What you return must match the records word for word.

____ RECORDED INFORMATION

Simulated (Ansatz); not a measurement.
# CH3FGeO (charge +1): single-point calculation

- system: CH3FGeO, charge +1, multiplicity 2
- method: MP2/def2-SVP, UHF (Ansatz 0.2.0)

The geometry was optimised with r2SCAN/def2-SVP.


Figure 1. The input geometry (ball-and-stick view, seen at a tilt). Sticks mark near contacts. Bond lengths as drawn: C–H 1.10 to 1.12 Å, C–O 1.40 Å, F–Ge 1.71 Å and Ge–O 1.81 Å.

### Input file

________

● WRITTEN RESPONSE:
Simulated (Ansatz); not a measurement.
# CH3FGeO (charge +1): single-point calculation

- system: CH3FGeO, charge +1, multiplicity 2
- method: MP2/def2-SVP, UHF (Ansatz 0.2.0)

The geometry was optimised with r2SCAN/def2-SVP.


Figure 1. The input geometry (ball-and-stick view, seen at a tilt). Sticks mark near contacts. Bond lengths as drawn: C–H 1.10 to 1.12 Å, C–O 1.40 Å, F–Ge 1.71 Å and Ge–O 1.81 Å.

### Input file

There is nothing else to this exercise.